* **Action item**
Using the records below, write out again exactly the lines that begin at the line containing "atoms | 2.49 Å |" and end at the line containing "Problem. What does the calculation give for the mean", and no other lines.

↓
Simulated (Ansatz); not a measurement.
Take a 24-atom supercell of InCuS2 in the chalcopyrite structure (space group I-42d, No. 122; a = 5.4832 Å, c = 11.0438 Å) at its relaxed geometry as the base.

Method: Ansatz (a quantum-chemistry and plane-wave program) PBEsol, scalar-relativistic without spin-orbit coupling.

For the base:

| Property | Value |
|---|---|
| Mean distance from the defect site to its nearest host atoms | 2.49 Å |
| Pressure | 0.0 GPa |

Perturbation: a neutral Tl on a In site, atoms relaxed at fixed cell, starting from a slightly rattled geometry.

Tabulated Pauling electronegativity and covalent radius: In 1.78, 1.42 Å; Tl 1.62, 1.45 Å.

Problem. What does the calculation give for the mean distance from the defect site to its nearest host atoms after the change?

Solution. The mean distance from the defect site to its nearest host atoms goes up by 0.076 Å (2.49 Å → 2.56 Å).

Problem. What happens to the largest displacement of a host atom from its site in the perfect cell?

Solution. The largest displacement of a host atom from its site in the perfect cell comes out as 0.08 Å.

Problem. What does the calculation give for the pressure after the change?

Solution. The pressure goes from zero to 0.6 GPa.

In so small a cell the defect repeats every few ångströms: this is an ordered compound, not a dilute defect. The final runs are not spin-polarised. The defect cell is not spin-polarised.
↑

* **Your solution**
| Mean distance from the defect site to its nearest host atoms | 2.49 Å |
| Pressure | 0.0 GPa |

Perturbation: a neutral Tl on a In site, atoms relaxed at fixed cell, starting from a slightly rattled geometry.

Tabulated Pauling electronegativity and covalent radius: In 1.78, 1.42 Å; Tl 1.62, 1.45 Å.

Problem. What does the calculation give for the mean distance from the defect site to its nearest host atoms after the change?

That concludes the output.